■ ■ ■ ■ ■ ■ ■

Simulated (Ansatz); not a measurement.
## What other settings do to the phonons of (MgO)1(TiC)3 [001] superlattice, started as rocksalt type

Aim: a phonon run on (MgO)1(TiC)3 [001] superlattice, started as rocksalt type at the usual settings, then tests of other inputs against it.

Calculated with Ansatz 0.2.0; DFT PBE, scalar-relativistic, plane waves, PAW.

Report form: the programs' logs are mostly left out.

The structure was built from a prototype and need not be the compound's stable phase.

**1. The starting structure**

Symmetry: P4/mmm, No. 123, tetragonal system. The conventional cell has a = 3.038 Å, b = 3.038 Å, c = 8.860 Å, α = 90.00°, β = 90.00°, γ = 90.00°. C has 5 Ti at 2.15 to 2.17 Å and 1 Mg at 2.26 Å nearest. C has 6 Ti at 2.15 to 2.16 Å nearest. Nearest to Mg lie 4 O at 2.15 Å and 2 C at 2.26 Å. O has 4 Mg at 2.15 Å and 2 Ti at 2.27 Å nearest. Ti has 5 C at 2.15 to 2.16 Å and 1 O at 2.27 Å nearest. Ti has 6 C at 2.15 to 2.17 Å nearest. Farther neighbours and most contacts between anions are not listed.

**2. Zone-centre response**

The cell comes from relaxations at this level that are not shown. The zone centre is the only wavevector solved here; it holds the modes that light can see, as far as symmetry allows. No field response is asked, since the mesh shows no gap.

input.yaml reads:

■ ■ ■ ■ ■ ■ ■

- _REQUIRED ACTION_: Everything from the first line above through the line that contains "The starting structure**" should be duplicated exactly, please, and nothing beyond it.

- _PROBLEM SOLUTION_:
Simulated (Ansatz); not a measurement.
## What other settings do to the phonons of (MgO)1(TiC)3 [001] superlattice, started as rocksalt type

Aim: a phonon run on (MgO)1(TiC)3 [001] superlattice, started as rocksalt type at the usual settings, then tests of other inputs against it.

Calculated with Ansatz 0.2.0; DFT PBE, scalar-relativistic, plane waves, PAW.

Report form: the programs' logs are mostly left out.

The structure was built from a prototype and need not be the compound's stable phase.

**1. The starting structure**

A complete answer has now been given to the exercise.